Starting with the line containing "### Question" and going on through the line containing "A, tensor shear", return the lines of the data below exactly, and only those.

- Opening Delimiter -
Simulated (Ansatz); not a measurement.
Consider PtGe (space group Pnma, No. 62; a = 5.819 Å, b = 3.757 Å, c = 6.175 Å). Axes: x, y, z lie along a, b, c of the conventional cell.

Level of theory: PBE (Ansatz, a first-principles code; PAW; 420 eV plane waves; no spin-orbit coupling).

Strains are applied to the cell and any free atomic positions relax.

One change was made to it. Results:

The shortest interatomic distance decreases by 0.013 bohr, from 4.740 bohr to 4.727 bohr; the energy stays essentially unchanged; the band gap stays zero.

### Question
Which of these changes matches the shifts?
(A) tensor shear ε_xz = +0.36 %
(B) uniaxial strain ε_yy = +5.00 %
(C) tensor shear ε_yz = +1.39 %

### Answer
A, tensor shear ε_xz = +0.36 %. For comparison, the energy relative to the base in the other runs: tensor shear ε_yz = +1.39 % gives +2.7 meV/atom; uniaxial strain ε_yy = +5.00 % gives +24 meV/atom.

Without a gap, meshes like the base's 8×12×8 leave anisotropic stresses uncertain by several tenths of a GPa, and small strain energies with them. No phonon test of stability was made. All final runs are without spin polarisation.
- Closing Delimiter -

_Written response_:
### Question
Which of these changes matches the shifts?
(A) tensor shear ε_xz = +0.36 %
(B) uniaxial strain ε_yy = +5.00 %
(C) tensor shear ε_yz = +1.39 %

### Answer
A, tensor shear ε_xz = +0.36 %. For comparison, the energy relative to the base in the other runs: tensor shear ε_yz = +1.39 % gives +2.7 meV/atom; uniaxial strain ε_yy = +5.00 % gives +24 meV/atom.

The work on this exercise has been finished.